[[ RECORDED DATA, beginning ]]
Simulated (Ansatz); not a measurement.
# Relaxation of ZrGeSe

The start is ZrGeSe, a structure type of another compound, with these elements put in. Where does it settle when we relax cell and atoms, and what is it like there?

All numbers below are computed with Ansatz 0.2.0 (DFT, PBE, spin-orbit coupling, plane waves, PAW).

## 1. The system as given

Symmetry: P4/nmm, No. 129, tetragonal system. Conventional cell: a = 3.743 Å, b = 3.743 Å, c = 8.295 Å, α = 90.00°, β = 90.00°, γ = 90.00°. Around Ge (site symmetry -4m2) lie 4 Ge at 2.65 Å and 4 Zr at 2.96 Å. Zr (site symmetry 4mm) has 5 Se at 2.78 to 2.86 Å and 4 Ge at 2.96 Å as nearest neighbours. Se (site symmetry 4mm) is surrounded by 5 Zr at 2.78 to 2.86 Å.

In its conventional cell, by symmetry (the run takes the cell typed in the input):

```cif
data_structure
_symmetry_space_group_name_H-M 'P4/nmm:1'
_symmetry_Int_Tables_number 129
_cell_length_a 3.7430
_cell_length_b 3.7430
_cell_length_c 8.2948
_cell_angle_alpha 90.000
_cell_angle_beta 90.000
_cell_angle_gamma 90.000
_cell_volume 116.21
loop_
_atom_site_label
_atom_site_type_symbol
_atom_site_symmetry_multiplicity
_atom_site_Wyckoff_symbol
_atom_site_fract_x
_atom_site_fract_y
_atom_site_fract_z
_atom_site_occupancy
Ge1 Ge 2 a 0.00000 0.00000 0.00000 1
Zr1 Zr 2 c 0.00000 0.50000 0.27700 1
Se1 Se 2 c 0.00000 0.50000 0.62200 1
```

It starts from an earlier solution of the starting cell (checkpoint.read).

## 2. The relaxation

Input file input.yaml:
[[ RECORDED DATA, end ]]

*WORK INSTRUCTION*:
Write down again, exactly as given, only the lines above that fall from the line with "The start is" to the line with "## 2. The relaxation", inclusive.

*SOLUTION*:
The start is ZrGeSe, a structure type of another compound, with these elements put in. Where does it settle when we relax cell and atoms, and what is it like there?

All numbers below are computed with Ansatz 0.2.0 (DFT, PBE, spin-orbit coupling, plane waves, PAW).

## 1. The system as given

Symmetry: P4/nmm, No. 129, tetragonal system. Conventional cell: a = 3.743 Å, b = 3.743 Å, c = 8.295 Å, α = 90.00°, β = 90.00°, γ = 90.00°. Around Ge (site symmetry -4m2) lie 4 Ge at 2.65 Å and 4 Zr at 2.96 Å. Zr (site symmetry 4mm) has 5 Se at 2.78 to 2.86 Å and 4 Ge at 2.96 Å as nearest neighbours. Se (site symmetry 4mm) is surrounded by 5 Zr at 2.78 to 2.86 Å.

In its conventional cell, by symmetry (the run takes the cell typed in the input):

```cif
data_structure
_symmetry_space_group_name_H-M 'P4/nmm:1'
_symmetry_Int_Tables_number 129
_cell_length_a 3.7430
_cell_length_b 3.7430
_cell_length_c 8.2948
_cell_angle_alpha 90.000
_cell_angle_beta 90.000
_cell_angle_gamma 90.000
_cell_volume 116.21
loop_
_atom_site_label
_atom_site_type_symbol
_atom_site_symmetry_multiplicity
_atom_site_Wyckoff_symbol
_atom_site_fract_x
_atom_site_fract_y
_atom_site_fract_z
_atom_site_occupancy
Ge1 Ge 2 a 0.00000 0.00000 0.00000 1
Zr1 Zr 2 c 0.00000 0.50000 0.27700 1
Se1 Se 2 c 0.00000 0.50000 0.62200 1
```

It starts from an earlier solution of the starting cell (checkpoint.read).

## 2. The relaxation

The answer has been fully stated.